• **WORK INSTRUCTION**
Reproduce the top of the data verbatim, through and including the line that contains "Level: wB97M-D3(BJ)/def2-TZVPD interaction".

***

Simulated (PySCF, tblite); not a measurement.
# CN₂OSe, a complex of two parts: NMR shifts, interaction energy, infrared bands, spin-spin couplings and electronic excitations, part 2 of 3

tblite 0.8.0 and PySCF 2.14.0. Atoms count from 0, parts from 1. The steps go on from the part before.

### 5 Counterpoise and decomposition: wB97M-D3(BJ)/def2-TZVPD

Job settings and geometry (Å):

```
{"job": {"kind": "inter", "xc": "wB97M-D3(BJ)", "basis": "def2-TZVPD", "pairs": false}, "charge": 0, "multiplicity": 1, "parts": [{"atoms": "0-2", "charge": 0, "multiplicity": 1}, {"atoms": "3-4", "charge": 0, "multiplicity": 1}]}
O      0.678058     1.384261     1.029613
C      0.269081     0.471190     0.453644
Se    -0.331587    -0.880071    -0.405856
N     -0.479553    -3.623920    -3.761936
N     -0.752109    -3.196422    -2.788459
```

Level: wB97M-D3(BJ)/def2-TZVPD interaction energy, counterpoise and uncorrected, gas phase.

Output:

***

• **TASK OUTPUT**
Simulated (PySCF, tblite); not a measurement.
# CN₂OSe, a complex of two parts: NMR shifts, interaction energy, infrared bands, spin-spin couplings and electronic excitations, part 2 of 3

tblite 0.8.0 and PySCF 2.14.0. Atoms count from 0, parts from 1. The steps go on from the part before.

### 5 Counterpoise and decomposition: wB97M-D3(BJ)/def2-TZVPD

Job settings and geometry (Å):

```
{"job": {"kind": "inter", "xc": "wB97M-D3(BJ)", "basis": "def2-TZVPD", "pairs": false}, "charge": 0, "multiplicity": 1, "parts": [{"atoms": "0-2", "charge": 0, "multiplicity": 1}, {"atoms": "3-4", "charge": 0, "multiplicity": 1}]}
O      0.678058     1.384261     1.029613
C      0.269081     0.471190     0.453644
Se    -0.331587    -0.880071    -0.405856
N     -0.479553    -3.623920    -3.761936
N     -0.752109    -3.196422    -2.788459
```

Level: wB97M-D3(BJ)/def2-TZVPD interaction energy, counterpoise and uncorrected, gas phase.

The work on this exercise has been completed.